=== RAW DATA ===
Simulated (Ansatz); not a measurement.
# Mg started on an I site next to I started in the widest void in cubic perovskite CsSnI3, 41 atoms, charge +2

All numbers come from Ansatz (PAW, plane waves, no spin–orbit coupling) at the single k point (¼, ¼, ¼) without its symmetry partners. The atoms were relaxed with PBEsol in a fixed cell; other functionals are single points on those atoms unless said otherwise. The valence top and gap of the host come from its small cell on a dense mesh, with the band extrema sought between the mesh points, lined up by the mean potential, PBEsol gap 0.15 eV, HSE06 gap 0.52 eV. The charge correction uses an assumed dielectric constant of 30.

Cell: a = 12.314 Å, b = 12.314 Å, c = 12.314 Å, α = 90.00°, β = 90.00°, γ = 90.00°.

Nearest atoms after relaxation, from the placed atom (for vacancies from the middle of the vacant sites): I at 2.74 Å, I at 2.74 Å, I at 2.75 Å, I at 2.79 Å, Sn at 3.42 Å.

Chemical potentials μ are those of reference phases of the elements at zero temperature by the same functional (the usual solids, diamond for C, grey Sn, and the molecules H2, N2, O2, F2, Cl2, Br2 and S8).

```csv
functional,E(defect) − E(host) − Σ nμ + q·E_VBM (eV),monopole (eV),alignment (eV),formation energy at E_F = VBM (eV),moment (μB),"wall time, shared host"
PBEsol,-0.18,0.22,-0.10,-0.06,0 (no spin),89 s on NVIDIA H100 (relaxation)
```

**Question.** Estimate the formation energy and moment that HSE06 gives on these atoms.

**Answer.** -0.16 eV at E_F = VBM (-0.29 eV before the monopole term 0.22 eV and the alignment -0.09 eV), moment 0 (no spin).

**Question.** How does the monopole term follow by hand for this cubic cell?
===

Extract from the listing above the lines between the line containing "Cell: a = 12.314" and the line containing "0 (no spin).", keeping both of those lines. Output nothing else.

Cell: a = 12.314 Å, b = 12.314 Å, c = 12.314 Å, α = 90.00°, β = 90.00°, γ = 90.00°.

Nearest atoms after relaxation, from the placed atom (for vacancies from the middle of the vacant sites): I at 2.74 Å, I at 2.74 Å, I at 2.75 Å, I at 2.79 Å, Sn at 3.42 Å.

Chemical potentials μ are those of reference phases of the elements at zero temperature by the same functional (the usual solids, diamond for C, grey Sn, and the molecules H2, N2, O2, F2, Cl2, Br2 and S8).

```csv
functional,E(defect) − E(host) − Σ nμ + q·E_VBM (eV),monopole (eV),alignment (eV),formation energy at E_F = VBM (eV),moment (μB),"wall time, shared host"
PBEsol,-0.18,0.22,-0.10,-0.06,0 (no spin),89 s on NVIDIA H100 (relaxation)
```

**Question.** Estimate the formation energy and moment that HSE06 gives on these atoms.

**Answer.** -0.16 eV at E_F = VBM (-0.29 eV before the monopole term 0.22 eV and the alignment -0.09 eV), moment 0 (no spin).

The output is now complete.